——

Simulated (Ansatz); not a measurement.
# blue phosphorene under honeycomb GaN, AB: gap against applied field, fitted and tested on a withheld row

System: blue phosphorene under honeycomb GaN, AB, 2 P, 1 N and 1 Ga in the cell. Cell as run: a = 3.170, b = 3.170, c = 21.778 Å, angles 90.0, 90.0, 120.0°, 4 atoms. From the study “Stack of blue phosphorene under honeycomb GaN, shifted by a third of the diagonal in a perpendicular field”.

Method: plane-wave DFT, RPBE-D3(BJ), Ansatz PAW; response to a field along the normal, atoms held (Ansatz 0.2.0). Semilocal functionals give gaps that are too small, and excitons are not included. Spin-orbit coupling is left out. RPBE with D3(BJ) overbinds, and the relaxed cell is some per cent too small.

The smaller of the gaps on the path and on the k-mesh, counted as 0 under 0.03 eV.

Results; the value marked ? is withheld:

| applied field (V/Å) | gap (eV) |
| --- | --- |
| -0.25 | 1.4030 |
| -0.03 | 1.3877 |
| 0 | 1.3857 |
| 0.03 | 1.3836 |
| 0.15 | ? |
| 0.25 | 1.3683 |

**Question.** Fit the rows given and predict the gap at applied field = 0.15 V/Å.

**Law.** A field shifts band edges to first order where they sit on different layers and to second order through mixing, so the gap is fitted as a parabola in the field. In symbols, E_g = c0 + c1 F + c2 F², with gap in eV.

——

> **WORK REQUEST**
The records above should be reproduced in full, exactly as they read.

> **EXERCISE RESULT**
Simulated (Ansatz); not a measurement.
# blue phosphorene under honeycomb GaN, AB: gap against applied field, fitted and tested on a withheld row

System: blue phosphorene under honeycomb GaN, AB, 2 P, 1 N and 1 Ga in the cell. Cell as run: a = 3.170, b = 3.170, c = 21.778 Å, angles 90.0, 90.0, 120.0°, 4 atoms. From the study “Stack of blue phosphorene under honeycomb GaN, shifted by a third of the diagonal in a perpendicular field”.

Method: plane-wave DFT, RPBE-D3(BJ), Ansatz PAW; response to a field along the normal, atoms held (Ansatz 0.2.0). Semilocal functionals give gaps that are too small, and excitons are not included. Spin-orbit coupling is left out. RPBE with D3(BJ) overbinds, and the relaxed cell is some per cent too small.

The smaller of the gaps on the path and on the k-mesh, counted as 0 under 0.03 eV.

Results; the value marked ? is withheld:

| applied field (V/Å) | gap (eV) |
| --- | --- |
| -0.25 | 1.4030 |
| -0.03 | 1.3877 |
| 0 | 1.3857 |
| 0.03 | 1.3836 |
| 0.15 | ? |
| 0.25 | 1.3683 |

**Question.** Fit the rows given and predict the gap at applied field = 0.15 V/Å.

**Law.** A field shifts band edges to first order where they sit on different layers and to second order through mixing, so the gap is fitted as a parabola in the field. In symbols, E_g = c0 + c1 F + c2 F², with gap in eV.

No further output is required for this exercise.